(MATERIAL SHOWN)

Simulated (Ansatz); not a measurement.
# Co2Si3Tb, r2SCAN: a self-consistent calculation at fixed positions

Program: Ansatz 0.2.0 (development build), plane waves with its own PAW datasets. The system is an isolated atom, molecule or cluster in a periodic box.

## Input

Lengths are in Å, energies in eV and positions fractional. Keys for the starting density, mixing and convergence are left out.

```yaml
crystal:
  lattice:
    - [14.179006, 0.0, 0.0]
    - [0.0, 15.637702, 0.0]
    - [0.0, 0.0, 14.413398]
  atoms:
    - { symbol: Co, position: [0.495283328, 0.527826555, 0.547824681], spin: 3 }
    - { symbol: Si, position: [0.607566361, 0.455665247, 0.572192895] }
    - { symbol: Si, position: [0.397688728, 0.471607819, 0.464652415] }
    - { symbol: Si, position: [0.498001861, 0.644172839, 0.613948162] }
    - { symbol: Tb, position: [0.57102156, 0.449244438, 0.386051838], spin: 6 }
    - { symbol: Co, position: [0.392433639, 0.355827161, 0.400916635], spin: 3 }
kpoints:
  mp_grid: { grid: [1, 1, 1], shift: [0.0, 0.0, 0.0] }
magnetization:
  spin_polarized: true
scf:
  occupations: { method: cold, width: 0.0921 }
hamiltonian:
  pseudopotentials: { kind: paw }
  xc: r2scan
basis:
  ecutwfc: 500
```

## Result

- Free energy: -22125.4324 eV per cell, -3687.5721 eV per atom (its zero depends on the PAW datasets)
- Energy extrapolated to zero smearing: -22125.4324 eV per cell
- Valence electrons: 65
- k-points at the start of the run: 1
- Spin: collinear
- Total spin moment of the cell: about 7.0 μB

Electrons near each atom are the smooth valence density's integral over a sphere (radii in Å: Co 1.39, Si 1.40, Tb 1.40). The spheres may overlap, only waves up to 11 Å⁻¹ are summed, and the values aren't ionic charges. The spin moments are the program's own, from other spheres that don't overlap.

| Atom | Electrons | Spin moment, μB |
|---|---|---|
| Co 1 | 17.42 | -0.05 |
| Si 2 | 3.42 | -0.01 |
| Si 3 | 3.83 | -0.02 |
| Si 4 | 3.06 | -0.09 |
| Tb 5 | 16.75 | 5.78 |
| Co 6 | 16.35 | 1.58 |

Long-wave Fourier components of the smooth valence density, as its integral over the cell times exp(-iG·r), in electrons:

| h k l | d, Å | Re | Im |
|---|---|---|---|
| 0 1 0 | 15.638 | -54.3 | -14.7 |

(End MATERIAL SHOWN)

*WORK ORDER*:
The records above should be printed exactly, please, from the first line through the line containing "- Free energy: -22125.4324", with both ends kept and nothing past it.

*YOUR SOLUTION*:
Simulated (Ansatz); not a measurement.
# Co2Si3Tb, r2SCAN: a self-consistent calculation at fixed positions

Program: Ansatz 0.2.0 (development build), plane waves with its own PAW datasets. The system is an isolated atom, molecule or cluster in a periodic box.

## Input

Lengths are in Å, energies in eV and positions fractional. Keys for the starting density, mixing and convergence are left out.

```yaml
crystal:
  lattice:
    - [14.179006, 0.0, 0.0]
    - [0.0, 15.637702, 0.0]
    - [0.0, 0.0, 14.413398]
  atoms:
    - { symbol: Co, position: [0.495283328, 0.527826555, 0.547824681], spin: 3 }
    - { symbol: Si, position: [0.607566361, 0.455665247, 0.572192895] }
    - { symbol: Si, position: [0.397688728, 0.471607819, 0.464652415] }
    - { symbol: Si, position: [0.498001861, 0.644172839, 0.613948162] }
    - { symbol: Tb, position: [0.57102156, 0.449244438, 0.386051838], spin: 6 }
    - { symbol: Co, position: [0.392433639, 0.355827161, 0.400916635], spin: 3 }
kpoints:
  mp_grid: { grid: [1, 1, 1], shift: [0.0, 0.0, 0.0] }
magnetization:
  spin_polarized: true
scf:
  occupations: { method: cold, width: 0.0921 }
hamiltonian:
  pseudopotentials: { kind: paw }
  xc: r2scan
basis:
  ecutwfc: 500
```

## Result

- Free energy: -22125.4324 eV per cell, -3687.5721 eV per atom (its zero depends on the PAW datasets)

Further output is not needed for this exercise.